## Assignment
Every entry should be copied exactly, with nothing added or dropped.

= Beginning of Section =
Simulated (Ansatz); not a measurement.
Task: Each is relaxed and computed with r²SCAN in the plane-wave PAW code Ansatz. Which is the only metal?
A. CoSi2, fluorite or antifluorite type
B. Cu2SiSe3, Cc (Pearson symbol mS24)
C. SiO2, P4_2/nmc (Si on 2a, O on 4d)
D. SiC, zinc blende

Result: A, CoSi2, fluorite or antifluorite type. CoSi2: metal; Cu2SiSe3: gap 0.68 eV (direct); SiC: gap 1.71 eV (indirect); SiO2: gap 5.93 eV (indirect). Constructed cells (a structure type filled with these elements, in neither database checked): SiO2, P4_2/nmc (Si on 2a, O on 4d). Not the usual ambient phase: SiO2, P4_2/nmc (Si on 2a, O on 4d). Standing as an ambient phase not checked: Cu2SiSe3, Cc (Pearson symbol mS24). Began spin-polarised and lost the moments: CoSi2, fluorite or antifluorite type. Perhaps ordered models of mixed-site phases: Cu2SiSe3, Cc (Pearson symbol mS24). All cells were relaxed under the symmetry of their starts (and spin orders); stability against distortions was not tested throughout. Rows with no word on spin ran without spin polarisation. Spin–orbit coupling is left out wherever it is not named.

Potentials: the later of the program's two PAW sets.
= End of Section =

## Answer space
Simulated (Ansatz); not a measurement.
Task: Each is relaxed and computed with r²SCAN in the plane-wave PAW code Ansatz. Which is the only metal?
A. CoSi2, fluorite or antifluorite type
B. Cu2SiSe3, Cc (Pearson symbol mS24)
C. SiO2, P4_2/nmc (Si on 2a, O on 4d)
D. SiC, zinc blende

Result: A, CoSi2, fluorite or antifluorite type. CoSi2: metal; Cu2SiSe3: gap 0.68 eV (direct); SiC: gap 1.71 eV (indirect); SiO2: gap 5.93 eV (indirect). Constructed cells (a structure type filled with these elements, in neither database checked): SiO2, P4_2/nmc (Si on 2a, O on 4d). Not the usual ambient phase: SiO2, P4_2/nmc (Si on 2a, O on 4d). Standing as an ambient phase not checked: Cu2SiSe3, Cc (Pearson symbol mS24). Began spin-polarised and lost the moments: CoSi2, fluorite or antifluorite type. Perhaps ordered models of mixed-site phases: Cu2SiSe3, Cc (Pearson symbol mS24). All cells were relaxed under the symmetry of their starts (and spin orders); stability against distortions was not tested throughout. Rows with no word on spin ran without spin polarisation. Spin–orbit coupling is left out wherever it is not named.

Potentials: the later of the program's two PAW sets.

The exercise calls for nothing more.